Entries shown:
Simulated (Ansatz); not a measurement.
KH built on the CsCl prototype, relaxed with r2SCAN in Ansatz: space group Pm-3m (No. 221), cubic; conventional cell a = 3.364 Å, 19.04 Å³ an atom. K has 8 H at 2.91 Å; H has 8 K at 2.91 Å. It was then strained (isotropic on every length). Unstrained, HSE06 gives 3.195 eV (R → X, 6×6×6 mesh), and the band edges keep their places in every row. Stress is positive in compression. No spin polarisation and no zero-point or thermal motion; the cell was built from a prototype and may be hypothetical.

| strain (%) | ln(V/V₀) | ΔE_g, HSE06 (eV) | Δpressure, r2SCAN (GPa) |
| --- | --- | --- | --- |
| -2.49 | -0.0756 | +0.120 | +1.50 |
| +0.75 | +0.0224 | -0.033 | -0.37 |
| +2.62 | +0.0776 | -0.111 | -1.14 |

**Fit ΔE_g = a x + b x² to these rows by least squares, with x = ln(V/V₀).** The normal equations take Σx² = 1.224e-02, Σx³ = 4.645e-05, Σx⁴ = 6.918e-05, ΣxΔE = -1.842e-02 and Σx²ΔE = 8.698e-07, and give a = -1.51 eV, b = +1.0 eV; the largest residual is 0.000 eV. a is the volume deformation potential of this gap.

Activity: From the entries above, print the lines beginning at the one with "-0.033 | -0.37 |" and stopping after the one with "-0.111 | -1.14 |", exactly as written and with nothing else.

Response area:
| +0.75 | +0.0224 | -0.033 | -0.37 |
| +2.62 | +0.0776 | -0.111 | -1.14 |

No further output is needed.